■ PROVIDED MATERIAL
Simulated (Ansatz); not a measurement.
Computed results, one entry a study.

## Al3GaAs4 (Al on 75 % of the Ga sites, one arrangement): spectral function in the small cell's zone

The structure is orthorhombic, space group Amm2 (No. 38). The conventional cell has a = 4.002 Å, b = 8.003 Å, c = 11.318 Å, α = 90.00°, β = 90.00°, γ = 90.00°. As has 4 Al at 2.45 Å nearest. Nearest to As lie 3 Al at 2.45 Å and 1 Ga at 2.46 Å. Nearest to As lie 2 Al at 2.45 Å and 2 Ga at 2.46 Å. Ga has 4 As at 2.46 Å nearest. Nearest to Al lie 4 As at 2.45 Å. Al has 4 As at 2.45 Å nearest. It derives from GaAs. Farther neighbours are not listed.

■ WORK TASK
Every line above from the line with "Computed results, one entry a study." to the line with "## Al3GaAs4 (Al" is wanted, ends included; write them out exactly and add no other line.

■ ANSWER AREA
Computed results, one entry a study.

## Al3GaAs4 (Al on 75 % of the Ga sites, one arrangement): spectral function in the small cell's zone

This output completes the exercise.